* * * * *

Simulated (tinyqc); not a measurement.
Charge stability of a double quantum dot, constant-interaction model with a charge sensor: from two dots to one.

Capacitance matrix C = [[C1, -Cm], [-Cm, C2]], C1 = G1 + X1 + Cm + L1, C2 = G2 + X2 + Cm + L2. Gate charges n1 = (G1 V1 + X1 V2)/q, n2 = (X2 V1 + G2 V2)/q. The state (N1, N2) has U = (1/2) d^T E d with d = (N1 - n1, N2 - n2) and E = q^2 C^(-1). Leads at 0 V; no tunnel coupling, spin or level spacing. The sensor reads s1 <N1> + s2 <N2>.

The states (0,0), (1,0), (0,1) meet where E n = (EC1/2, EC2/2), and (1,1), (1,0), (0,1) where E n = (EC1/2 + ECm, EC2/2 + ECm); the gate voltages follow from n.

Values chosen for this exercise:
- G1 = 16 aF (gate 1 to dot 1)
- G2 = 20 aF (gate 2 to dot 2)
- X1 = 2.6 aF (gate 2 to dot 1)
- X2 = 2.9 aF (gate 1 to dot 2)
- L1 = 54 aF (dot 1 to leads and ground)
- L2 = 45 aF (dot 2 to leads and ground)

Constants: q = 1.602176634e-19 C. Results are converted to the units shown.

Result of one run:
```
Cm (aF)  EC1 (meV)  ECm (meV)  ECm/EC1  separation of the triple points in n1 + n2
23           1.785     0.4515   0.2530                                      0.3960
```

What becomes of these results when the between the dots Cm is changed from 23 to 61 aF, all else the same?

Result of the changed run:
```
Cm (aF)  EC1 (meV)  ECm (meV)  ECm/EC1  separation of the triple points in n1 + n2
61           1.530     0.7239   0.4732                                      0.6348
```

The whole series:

* * * * *

**TASK ITEM**. The first line of the entries above marks where to begin; repeat each line exactly through the one that contains "- X1 = 2.6 aF (gate 2 to dot 1)", and include that line.

**RESPONSE BOX**.
Simulated (tinyqc); not a measurement.
Charge stability of a double quantum dot, constant-interaction model with a charge sensor: from two dots to one.

Capacitance matrix C = [[C1, -Cm], [-Cm, C2]], C1 = G1 + X1 + Cm + L1, C2 = G2 + X2 + Cm + L2. Gate charges n1 = (G1 V1 + X1 V2)/q, n2 = (X2 V1 + G2 V2)/q. The state (N1, N2) has U = (1/2) d^T E d with d = (N1 - n1, N2 - n2) and E = q^2 C^(-1). Leads at 0 V; no tunnel coupling, spin or level spacing. The sensor reads s1 <N1> + s2 <N2>.

The states (0,0), (1,0), (0,1) meet where E n = (EC1/2, EC2/2), and (1,1), (1,0), (0,1) where E n = (EC1/2 + ECm, EC2/2 + ECm); the gate voltages follow from n.

Values chosen for this exercise:
- G1 = 16 aF (gate 1 to dot 1)
- G2 = 20 aF (gate 2 to dot 2)
- X1 = 2.6 aF (gate 2 to dot 1)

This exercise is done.